═══ DATA PROVIDED

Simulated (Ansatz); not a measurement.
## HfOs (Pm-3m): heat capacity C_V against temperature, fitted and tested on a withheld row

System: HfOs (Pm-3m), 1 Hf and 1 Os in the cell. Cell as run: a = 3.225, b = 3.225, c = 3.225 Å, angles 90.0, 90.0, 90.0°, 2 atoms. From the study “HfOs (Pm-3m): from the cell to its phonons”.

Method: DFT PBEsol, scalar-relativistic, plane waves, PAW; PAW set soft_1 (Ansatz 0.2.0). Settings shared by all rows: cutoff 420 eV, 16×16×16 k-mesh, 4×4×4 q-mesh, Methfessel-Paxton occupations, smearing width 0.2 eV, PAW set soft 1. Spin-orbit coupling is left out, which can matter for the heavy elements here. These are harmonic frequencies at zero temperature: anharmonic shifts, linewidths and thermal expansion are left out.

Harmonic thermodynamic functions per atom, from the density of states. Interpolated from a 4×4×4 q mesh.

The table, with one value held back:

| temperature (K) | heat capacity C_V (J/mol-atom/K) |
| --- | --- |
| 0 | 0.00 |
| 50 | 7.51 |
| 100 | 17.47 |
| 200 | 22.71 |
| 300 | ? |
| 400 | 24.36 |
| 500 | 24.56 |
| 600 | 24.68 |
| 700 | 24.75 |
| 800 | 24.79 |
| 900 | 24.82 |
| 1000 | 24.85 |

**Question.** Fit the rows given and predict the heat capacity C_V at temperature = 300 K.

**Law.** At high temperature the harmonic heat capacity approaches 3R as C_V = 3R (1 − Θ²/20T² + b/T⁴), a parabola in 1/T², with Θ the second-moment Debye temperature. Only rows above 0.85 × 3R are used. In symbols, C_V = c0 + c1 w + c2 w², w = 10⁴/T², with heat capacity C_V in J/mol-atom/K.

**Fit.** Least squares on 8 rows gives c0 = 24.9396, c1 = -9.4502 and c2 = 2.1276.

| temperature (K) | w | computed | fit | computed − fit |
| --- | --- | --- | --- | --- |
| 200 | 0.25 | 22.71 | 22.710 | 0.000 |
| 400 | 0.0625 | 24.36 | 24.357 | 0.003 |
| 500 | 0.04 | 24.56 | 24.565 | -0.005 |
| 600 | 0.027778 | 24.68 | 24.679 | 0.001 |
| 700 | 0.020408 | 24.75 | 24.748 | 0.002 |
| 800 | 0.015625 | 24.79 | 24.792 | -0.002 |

══════

# ASSIGNMENT
Look above for the line with "900 | 24.82 |" and the line with "C_V in J/mol-atom/K.". Write out those two lines and all the lines between them, exactly, and no others.

# TASK RESPONSE
| 900 | 24.82 |
| 1000 | 24.85 |

**Question.** Fit the rows given and predict the heat capacity C_V at temperature = 300 K.

**Law.** At high temperature the harmonic heat capacity approaches 3R as C_V = 3R (1 − Θ²/20T² + b/T⁴), a parabola in 1/T², with Θ the second-moment Debye temperature. Only rows above 0.85 × 3R are used. In symbols, C_V = c0 + c1 w + c2 w², w = 10⁴/T², with heat capacity C_V in J/mol-atom/K.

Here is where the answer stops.